→ **WORK REQUEST**: The entries below contain a line with "Task: Predict the" and a line with "Result: The gap". Retype exactly everything from the first down to the second, both included, and nothing else.

→ **MATERIAL SUPPLIED**:
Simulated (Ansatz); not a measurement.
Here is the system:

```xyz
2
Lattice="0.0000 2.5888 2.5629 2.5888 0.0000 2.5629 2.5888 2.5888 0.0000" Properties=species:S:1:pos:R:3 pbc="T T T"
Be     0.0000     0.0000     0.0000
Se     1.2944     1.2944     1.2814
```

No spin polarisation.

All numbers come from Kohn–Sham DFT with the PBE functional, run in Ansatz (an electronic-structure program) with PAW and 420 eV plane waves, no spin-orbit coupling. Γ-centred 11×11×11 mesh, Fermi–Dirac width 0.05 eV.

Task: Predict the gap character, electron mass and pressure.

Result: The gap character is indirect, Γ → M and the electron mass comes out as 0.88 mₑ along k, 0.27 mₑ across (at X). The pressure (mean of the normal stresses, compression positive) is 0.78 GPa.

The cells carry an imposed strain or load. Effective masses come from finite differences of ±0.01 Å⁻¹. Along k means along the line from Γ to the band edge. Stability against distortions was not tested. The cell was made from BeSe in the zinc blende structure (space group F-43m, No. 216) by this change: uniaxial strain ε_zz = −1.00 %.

→ **ANSWER SECTION**:
Task: Predict the gap character, electron mass and pressure.

Result: The gap character is indirect, Γ → M and the electron mass comes out as 0.88 mₑ along k, 0.27 mₑ across (at X). The pressure (mean of the normal stresses, compression positive) is 0.78 GPa.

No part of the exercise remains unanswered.